WORK ORDER -
Copy out the entries that come next, exactly.

SUPPLIED DATA -
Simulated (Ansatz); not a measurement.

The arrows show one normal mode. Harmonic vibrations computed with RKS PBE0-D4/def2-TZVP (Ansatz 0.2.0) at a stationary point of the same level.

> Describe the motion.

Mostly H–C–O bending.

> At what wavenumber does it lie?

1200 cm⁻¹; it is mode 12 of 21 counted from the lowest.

RESULT -
Simulated (Ansatz); not a measurement.

The arrows show one normal mode. Harmonic vibrations computed with RKS PBE0-D4/def2-TZVP (Ansatz 0.2.0) at a stationary point of the same level.

> Describe the motion.

Mostly H–C–O bending.

> At what wavenumber does it lie?

1200 cm⁻¹; it is mode 12 of 21 counted from the lowest.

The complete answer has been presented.